▶ **INFORMATION SHOWN**:
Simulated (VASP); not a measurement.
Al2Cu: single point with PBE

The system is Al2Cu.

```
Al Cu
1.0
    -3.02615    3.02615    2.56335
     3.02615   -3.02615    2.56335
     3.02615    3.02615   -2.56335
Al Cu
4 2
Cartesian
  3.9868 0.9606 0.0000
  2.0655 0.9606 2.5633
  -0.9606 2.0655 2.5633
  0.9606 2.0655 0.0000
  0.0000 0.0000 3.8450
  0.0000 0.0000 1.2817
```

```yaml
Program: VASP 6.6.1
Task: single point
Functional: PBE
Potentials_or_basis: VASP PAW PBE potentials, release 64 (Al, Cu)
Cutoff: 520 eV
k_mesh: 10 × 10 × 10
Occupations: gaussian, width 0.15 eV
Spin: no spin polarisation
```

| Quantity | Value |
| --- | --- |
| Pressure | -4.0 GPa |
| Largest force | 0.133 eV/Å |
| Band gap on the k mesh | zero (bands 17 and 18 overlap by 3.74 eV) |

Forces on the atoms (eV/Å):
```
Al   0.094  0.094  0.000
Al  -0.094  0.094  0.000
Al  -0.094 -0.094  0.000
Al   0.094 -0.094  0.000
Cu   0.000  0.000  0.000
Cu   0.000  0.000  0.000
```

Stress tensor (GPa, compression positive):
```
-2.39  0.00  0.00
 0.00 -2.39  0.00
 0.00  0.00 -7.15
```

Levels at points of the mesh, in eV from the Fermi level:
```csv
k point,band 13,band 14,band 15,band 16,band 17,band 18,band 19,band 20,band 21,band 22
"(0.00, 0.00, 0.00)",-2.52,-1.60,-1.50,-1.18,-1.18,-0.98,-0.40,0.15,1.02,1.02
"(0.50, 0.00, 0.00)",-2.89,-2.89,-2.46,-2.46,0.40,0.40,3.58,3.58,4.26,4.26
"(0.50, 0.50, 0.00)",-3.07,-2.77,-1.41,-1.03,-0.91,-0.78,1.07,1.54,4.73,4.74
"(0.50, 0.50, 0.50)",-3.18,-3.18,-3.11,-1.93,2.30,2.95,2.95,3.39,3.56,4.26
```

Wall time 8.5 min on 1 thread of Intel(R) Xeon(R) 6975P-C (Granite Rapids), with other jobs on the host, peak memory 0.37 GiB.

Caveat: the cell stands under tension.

▶ **TASK ITEM**:
Look at the material above and copy, word for word, its lines from the first through the one containing "0.133 eV/Å |".

▶ **TASK SOLUTION**:
Simulated (VASP); not a measurement.
Al2Cu: single point with PBE

The system is Al2Cu.

```
Al Cu
1.0
    -3.02615    3.02615    2.56335
     3.02615   -3.02615    2.56335
     3.02615    3.02615   -2.56335
Al Cu
4 2
Cartesian
  3.9868 0.9606 0.0000
  2.0655 0.9606 2.5633
  -0.9606 2.0655 2.5633
  0.9606 2.0655 0.0000
  0.0000 0.0000 3.8450
  0.0000 0.0000 1.2817
```

```yaml
Program: VASP 6.6.1
Task: single point
Functional: PBE
Potentials_or_basis: VASP PAW PBE potentials, release 64 (Al, Cu)
Cutoff: 520 eV
k_mesh: 10 × 10 × 10
Occupations: gaussian, width 0.15 eV
Spin: no spin polarisation
```

| Quantity | Value |
| --- | --- |
| Pressure | -4.0 GPa |
| Largest force | 0.133 eV/Å |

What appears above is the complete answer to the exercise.